================
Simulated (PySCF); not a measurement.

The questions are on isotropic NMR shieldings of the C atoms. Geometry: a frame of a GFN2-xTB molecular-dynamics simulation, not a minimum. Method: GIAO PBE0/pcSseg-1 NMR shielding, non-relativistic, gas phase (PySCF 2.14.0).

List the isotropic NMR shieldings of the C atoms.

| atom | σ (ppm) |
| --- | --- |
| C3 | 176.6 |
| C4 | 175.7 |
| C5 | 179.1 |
================

§ WORK TASK: What is wanted is the full set of entries above, reproduced exactly.

§ EXERCISE RESULT:
Simulated (PySCF); not a measurement.

The questions are on isotropic NMR shieldings of the C atoms. Geometry: a frame of a GFN2-xTB molecular-dynamics simulation, not a minimum. Method: GIAO PBE0/pcSseg-1 NMR shielding, non-relativistic, gas phase (PySCF 2.14.0).

List the isotropic NMR shieldings of the C atoms.

| atom | σ (ppm) |
| --- | --- |
| C3 | 176.6 |
| C4 | 175.7 |
| C5 | 179.1 |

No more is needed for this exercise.